__BRIEF__.
From the listing below, copy only the lines from the line that contains "With DFT-PBEsol in" to the line that contains "An equation-of-state fit", counting those two lines as part of the copy.

__GIVEN DATA__.
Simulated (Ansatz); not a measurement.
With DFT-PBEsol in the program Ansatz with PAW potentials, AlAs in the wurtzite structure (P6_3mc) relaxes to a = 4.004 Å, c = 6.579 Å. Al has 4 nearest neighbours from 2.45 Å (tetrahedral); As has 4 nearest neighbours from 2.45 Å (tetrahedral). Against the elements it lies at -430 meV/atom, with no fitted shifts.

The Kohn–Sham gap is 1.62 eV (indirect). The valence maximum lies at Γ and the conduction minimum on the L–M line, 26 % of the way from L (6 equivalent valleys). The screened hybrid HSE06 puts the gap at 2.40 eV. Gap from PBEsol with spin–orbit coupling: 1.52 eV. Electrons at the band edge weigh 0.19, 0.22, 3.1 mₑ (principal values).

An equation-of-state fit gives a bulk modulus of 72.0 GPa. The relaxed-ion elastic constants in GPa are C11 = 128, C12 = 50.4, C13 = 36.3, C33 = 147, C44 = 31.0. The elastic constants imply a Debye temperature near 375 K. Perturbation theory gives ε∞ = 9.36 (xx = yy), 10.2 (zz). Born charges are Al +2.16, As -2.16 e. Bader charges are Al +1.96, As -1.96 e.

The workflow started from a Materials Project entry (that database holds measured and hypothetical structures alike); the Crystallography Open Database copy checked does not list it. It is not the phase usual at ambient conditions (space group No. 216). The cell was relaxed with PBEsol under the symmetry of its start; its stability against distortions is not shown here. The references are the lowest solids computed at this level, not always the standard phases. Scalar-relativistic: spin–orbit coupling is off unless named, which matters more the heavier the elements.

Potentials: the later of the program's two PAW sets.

__ANSWER BOX__.
With DFT-PBEsol in the program Ansatz with PAW potentials, AlAs in the wurtzite structure (P6_3mc) relaxes to a = 4.004 Å, c = 6.579 Å. Al has 4 nearest neighbours from 2.45 Å (tetrahedral); As has 4 nearest neighbours from 2.45 Å (tetrahedral). Against the elements it lies at -430 meV/atom, with no fitted shifts.

The Kohn–Sham gap is 1.62 eV (indirect). The valence maximum lies at Γ and the conduction minimum on the L–M line, 26 % of the way from L (6 equivalent valleys). The screened hybrid HSE06 puts the gap at 2.40 eV. Gap from PBEsol with spin–orbit coupling: 1.52 eV. Electrons at the band edge weigh 0.19, 0.22, 3.1 mₑ (principal values).

An equation-of-state fit gives a bulk modulus of 72.0 GPa. The relaxed-ion elastic constants in GPa are C11 = 128, C12 = 50.4, C13 = 36.3, C33 = 147, C44 = 31.0. The elastic constants imply a Debye temperature near 375 K. Perturbation theory gives ε∞ = 9.36 (xx = yy), 10.2 (zz). Born charges are Al +2.16, As -2.16 e. Bader charges are Al +1.96, As -1.96 e.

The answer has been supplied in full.